• Work request:
Every entry must come back exactly as it was given.

Supplied data Start Marker

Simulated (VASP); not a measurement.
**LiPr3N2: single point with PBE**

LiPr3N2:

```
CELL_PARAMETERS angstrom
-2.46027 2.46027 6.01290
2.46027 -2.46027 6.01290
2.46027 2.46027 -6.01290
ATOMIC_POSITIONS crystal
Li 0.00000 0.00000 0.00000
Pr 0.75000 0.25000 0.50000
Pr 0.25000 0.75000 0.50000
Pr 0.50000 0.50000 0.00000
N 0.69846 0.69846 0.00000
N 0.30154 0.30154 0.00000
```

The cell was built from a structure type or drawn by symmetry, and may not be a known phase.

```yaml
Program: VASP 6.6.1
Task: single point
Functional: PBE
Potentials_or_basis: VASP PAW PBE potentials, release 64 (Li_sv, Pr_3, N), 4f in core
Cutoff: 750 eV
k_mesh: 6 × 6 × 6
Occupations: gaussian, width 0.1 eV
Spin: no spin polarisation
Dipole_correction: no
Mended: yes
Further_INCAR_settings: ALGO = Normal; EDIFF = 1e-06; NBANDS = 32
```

Supplied data End Marker

• Exercise solution:
Simulated (VASP); not a measurement.
**LiPr3N2: single point with PBE**

LiPr3N2:

```
CELL_PARAMETERS angstrom
-2.46027 2.46027 6.01290
2.46027 -2.46027 6.01290
2.46027 2.46027 -6.01290
ATOMIC_POSITIONS crystal
Li 0.00000 0.00000 0.00000
Pr 0.75000 0.25000 0.50000
Pr 0.25000 0.75000 0.50000
Pr 0.50000 0.50000 0.00000
N 0.69846 0.69846 0.00000
N 0.30154 0.30154 0.00000
```

The cell was built from a structure type or drawn by symmetry, and may not be a known phase.

```yaml
Program: VASP 6.6.1
Task: single point
Functional: PBE
Potentials_or_basis: VASP PAW PBE potentials, release 64 (Li_sv, Pr_3, N), 4f in core
Cutoff: 750 eV
k_mesh: 6 × 6 × 6
Occupations: gaussian, width 0.1 eV
Spin: no spin polarisation
Dipole_correction: no
Mended: yes
Further_INCAR_settings: ALGO = Normal; EDIFF = 1e-06; NBANDS = 32
```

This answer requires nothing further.